**Provided records**
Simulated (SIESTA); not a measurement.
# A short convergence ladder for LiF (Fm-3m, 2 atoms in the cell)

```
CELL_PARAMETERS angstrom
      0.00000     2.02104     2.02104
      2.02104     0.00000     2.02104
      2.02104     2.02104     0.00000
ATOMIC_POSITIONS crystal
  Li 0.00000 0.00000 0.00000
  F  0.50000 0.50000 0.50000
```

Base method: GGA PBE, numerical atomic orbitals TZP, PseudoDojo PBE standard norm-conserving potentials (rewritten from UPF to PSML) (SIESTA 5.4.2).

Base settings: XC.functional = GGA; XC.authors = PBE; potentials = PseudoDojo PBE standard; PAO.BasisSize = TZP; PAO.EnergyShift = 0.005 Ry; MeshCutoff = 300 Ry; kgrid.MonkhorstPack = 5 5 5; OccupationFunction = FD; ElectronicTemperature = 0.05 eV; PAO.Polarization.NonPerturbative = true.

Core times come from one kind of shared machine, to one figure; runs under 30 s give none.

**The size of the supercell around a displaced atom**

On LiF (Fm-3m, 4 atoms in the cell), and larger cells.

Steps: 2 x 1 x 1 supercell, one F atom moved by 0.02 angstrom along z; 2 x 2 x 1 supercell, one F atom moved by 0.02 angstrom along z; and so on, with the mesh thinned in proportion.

**Required action**
From the records above, extract everything verbatim.

**Answer area**
Simulated (SIESTA); not a measurement.
# A short convergence ladder for LiF (Fm-3m, 2 atoms in the cell)

```
CELL_PARAMETERS angstrom
      0.00000     2.02104     2.02104
      2.02104     0.00000     2.02104
      2.02104     2.02104     0.00000
ATOMIC_POSITIONS crystal
  Li 0.00000 0.00000 0.00000
  F  0.50000 0.50000 0.50000
```

Base method: GGA PBE, numerical atomic orbitals TZP, PseudoDojo PBE standard norm-conserving potentials (rewritten from UPF to PSML) (SIESTA 5.4.2).

Base settings: XC.functional = GGA; XC.authors = PBE; potentials = PseudoDojo PBE standard; PAO.BasisSize = TZP; PAO.EnergyShift = 0.005 Ry; MeshCutoff = 300 Ry; kgrid.MonkhorstPack = 5 5 5; OccupationFunction = FD; ElectronicTemperature = 0.05 eV; PAO.Polarization.NonPerturbative = true.

Core times come from one kind of shared machine, to one figure; runs under 30 s give none.

**The size of the supercell around a displaced atom**

On LiF (Fm-3m, 4 atoms in the cell), and larger cells.

Steps: 2 x 1 x 1 supercell, one F atom moved by 0.02 angstrom along z; 2 x 2 x 1 supercell, one F atom moved by 0.02 angstrom along z; and so on, with the mesh thinned in proportion.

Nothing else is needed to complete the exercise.